INPUT DATA section start

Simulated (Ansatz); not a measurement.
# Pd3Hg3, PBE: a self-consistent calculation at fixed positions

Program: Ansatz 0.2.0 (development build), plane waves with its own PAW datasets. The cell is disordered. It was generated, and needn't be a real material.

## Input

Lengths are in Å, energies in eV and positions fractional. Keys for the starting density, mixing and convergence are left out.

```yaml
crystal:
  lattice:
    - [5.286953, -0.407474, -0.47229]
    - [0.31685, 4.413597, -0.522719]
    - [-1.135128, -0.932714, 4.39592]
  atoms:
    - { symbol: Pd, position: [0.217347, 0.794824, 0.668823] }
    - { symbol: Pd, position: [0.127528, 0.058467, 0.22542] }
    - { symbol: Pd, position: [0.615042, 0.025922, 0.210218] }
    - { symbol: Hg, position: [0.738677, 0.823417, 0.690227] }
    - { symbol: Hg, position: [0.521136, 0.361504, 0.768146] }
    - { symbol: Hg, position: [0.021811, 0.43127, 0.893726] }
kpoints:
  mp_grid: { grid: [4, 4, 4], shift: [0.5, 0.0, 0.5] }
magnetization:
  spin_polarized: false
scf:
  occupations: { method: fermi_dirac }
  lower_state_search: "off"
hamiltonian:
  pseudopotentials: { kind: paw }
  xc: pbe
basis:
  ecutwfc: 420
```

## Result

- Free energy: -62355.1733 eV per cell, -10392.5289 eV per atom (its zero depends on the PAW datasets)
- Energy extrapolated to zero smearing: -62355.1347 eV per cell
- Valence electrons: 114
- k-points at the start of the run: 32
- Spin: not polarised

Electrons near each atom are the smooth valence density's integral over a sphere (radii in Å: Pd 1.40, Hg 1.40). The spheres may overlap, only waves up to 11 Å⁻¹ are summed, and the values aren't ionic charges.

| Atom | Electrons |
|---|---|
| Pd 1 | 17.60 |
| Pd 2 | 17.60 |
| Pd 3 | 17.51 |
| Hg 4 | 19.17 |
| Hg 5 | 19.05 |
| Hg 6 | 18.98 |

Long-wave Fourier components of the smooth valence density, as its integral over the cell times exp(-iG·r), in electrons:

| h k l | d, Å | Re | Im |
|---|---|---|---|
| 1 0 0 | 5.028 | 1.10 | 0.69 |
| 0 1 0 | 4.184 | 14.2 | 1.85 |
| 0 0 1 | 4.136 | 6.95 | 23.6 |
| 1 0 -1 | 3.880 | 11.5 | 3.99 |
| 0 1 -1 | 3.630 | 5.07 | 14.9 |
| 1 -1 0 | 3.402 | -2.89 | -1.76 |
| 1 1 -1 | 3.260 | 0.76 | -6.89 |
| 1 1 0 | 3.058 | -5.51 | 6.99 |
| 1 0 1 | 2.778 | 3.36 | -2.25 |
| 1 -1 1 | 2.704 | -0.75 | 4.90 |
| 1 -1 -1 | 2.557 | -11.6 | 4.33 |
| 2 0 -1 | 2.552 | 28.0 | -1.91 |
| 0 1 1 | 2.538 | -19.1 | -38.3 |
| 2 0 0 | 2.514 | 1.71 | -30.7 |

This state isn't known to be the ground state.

INPUT DATA section end

### EXERCISE
In restating the data, begin at its first line, reproduce each line word for word, and conclude with the line that contains "- Spin: not polarised".

### REPLY
Simulated (Ansatz); not a measurement.
# Pd3Hg3, PBE: a self-consistent calculation at fixed positions

Program: Ansatz 0.2.0 (development build), plane waves with its own PAW datasets. The cell is disordered. It was generated, and needn't be a real material.

## Input

Lengths are in Å, energies in eV and positions fractional. Keys for the starting density, mixing and convergence are left out.

```yaml
crystal:
  lattice:
    - [5.286953, -0.407474, -0.47229]
    - [0.31685, 4.413597, -0.522719]
    - [-1.135128, -0.932714, 4.39592]
  atoms:
    - { symbol: Pd, position: [0.217347, 0.794824, 0.668823] }
    - { symbol: Pd, position: [0.127528, 0.058467, 0.22542] }
    - { symbol: Pd, position: [0.615042, 0.025922, 0.210218] }
    - { symbol: Hg, position: [0.738677, 0.823417, 0.690227] }
    - { symbol: Hg, position: [0.521136, 0.361504, 0.768146] }
    - { symbol: Hg, position: [0.021811, 0.43127, 0.893726] }
kpoints:
  mp_grid: { grid: [4, 4, 4], shift: [0.5, 0.0, 0.5] }
magnetization:
  spin_polarized: false
scf:
  occupations: { method: fermi_dirac }
  lower_state_search: "off"
hamiltonian:
  pseudopotentials: { kind: paw }
  xc: pbe
basis:
  ecutwfc: 420
```

## Result

- Free energy: -62355.1733 eV per cell, -10392.5289 eV per atom (its zero depends on the PAW datasets)
- Energy extrapolated to zero smearing: -62355.1347 eV per cell
- Valence electrons: 114
- k-points at the start of the run: 32
- Spin: not polarised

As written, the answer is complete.